+++ RECORD EXCERPTS +++

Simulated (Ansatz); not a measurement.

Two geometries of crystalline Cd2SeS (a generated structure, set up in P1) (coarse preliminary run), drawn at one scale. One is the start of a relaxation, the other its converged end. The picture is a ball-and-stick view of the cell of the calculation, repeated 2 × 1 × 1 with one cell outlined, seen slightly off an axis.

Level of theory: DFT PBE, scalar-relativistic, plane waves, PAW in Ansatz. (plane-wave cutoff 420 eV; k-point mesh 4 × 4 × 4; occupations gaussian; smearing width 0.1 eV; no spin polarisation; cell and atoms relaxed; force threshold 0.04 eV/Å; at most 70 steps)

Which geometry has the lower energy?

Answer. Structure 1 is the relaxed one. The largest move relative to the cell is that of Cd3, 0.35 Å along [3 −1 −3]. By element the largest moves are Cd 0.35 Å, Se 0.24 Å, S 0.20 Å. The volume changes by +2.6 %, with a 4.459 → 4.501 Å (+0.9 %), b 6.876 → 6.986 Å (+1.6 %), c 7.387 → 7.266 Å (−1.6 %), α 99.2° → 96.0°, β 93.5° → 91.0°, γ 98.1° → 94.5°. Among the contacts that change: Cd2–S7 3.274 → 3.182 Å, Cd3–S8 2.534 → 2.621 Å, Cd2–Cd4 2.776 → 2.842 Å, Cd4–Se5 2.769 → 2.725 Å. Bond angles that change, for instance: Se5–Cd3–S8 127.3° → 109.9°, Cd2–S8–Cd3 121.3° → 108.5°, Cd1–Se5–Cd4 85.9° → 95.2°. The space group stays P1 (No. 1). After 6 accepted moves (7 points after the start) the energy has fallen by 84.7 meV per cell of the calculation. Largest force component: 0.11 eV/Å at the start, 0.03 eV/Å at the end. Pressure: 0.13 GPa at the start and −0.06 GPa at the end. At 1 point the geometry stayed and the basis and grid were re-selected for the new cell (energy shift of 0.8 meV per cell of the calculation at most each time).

+++

WORK ITEM: Transcribe the records from their first line. Stop after the line with "Which geometry has the lower energy?", including it.

TASK OUTPUT:
Simulated (Ansatz); not a measurement.

Two geometries of crystalline Cd2SeS (a generated structure, set up in P1) (coarse preliminary run), drawn at one scale. One is the start of a relaxation, the other its converged end. The picture is a ball-and-stick view of the cell of the calculation, repeated 2 × 1 × 1 with one cell outlined, seen slightly off an axis.

Level of theory: DFT PBE, scalar-relativistic, plane waves, PAW in Ansatz. (plane-wave cutoff 420 eV; k-point mesh 4 × 4 × 4; occupations gaussian; smearing width 0.1 eV; no spin polarisation; cell and atoms relaxed; force threshold 0.04 eV/Å; at most 70 steps)

Which geometry has the lower energy?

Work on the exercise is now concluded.